Supplied records
::::::::::

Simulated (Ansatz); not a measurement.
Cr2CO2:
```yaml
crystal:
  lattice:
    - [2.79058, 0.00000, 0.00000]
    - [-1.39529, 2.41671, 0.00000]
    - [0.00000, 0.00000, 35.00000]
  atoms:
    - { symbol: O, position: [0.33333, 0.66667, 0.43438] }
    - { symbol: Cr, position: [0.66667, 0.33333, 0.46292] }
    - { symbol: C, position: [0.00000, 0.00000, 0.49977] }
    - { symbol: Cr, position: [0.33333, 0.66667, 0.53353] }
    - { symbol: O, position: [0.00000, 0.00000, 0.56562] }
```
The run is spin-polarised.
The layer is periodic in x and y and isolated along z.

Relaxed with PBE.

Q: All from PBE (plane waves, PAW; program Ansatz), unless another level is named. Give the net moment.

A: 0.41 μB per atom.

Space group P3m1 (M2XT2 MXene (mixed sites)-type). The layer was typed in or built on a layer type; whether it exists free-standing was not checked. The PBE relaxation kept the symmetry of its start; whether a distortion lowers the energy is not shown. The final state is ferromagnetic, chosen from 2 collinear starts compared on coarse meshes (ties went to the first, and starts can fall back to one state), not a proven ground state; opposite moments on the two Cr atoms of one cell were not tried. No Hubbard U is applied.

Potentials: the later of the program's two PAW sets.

::::::::::

Work request
Line by line, set down the material exactly as given.

Response
Simulated (Ansatz); not a measurement.
Cr2CO2:
```yaml
crystal:
  lattice:
    - [2.79058, 0.00000, 0.00000]
    - [-1.39529, 2.41671, 0.00000]
    - [0.00000, 0.00000, 35.00000]
  atoms:
    - { symbol: O, position: [0.33333, 0.66667, 0.43438] }
    - { symbol: Cr, position: [0.66667, 0.33333, 0.46292] }
    - { symbol: C, position: [0.00000, 0.00000, 0.49977] }
    - { symbol: Cr, position: [0.33333, 0.66667, 0.53353] }
    - { symbol: O, position: [0.00000, 0.00000, 0.56562] }
```
The run is spin-polarised.
The layer is periodic in x and y and isolated along z.

Relaxed with PBE.

Q: All from PBE (plane waves, PAW; program Ansatz), unless another level is named. Give the net moment.

A: 0.41 μB per atom.

Space group P3m1 (M2XT2 MXene (mixed sites)-type). The layer was typed in or built on a layer type; whether it exists free-standing was not checked. The PBE relaxation kept the symmetry of its start; whether a distortion lowers the energy is not shown. The final state is ferromagnetic, chosen from 2 collinear starts compared on coarse meshes (ties went to the first, and starts can fall back to one state), not a proven ground state; opposite moments on the two Cr atoms of one cell were not tried. No Hubbard U is applied.

Potentials: the later of the program's two PAW sets.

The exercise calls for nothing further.